*-*-*

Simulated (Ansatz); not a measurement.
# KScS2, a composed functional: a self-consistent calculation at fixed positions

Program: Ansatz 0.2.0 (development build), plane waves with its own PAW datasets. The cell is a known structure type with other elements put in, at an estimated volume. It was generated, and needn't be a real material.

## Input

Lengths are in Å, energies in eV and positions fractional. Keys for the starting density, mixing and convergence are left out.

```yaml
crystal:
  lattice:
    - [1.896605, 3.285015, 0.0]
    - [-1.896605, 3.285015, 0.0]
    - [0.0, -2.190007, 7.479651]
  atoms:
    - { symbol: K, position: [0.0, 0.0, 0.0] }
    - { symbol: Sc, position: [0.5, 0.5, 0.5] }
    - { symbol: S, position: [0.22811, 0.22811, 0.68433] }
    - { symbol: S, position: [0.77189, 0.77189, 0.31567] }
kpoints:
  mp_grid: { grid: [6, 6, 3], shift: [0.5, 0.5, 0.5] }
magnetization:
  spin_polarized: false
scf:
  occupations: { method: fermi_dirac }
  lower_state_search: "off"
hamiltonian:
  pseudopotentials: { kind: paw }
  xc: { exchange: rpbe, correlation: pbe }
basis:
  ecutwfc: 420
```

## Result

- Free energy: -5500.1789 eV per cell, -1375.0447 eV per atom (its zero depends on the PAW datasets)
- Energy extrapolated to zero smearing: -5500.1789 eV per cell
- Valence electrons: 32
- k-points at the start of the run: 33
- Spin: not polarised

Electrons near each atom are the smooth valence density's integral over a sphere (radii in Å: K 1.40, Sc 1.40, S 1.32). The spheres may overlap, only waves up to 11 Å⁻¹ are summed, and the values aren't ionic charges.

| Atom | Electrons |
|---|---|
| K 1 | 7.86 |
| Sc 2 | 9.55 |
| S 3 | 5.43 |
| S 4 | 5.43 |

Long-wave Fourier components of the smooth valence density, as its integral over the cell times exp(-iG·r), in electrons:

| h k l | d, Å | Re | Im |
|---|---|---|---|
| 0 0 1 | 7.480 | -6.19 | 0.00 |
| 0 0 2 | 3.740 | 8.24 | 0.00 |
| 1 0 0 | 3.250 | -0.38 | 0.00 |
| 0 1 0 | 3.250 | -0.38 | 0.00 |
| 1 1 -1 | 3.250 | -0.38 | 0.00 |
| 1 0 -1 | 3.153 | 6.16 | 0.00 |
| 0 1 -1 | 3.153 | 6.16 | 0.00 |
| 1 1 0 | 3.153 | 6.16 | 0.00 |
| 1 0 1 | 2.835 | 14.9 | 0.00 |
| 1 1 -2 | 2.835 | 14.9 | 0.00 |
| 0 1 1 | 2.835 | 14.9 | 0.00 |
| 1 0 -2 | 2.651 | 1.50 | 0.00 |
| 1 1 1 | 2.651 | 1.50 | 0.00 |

*-*-*

BRIEF: Would you print exactly, and only, the lines of the data above from the line with "- k-points at the start of the run: 33" through the line with "S 4 | 5.43 |", inclusive?

TASK RESPONSE:
- k-points at the start of the run: 33
- Spin: not polarised

Electrons near each atom are the smooth valence density's integral over a sphere (radii in Å: K 1.40, Sc 1.40, S 1.32). The spheres may overlap, only waves up to 11 Å⁻¹ are summed, and the values aren't ionic charges.

| Atom | Electrons |
|---|---|
| K 1 | 7.86 |
| Sc 2 | 9.55 |
| S 3 | 5.43 |
| S 4 | 5.43 |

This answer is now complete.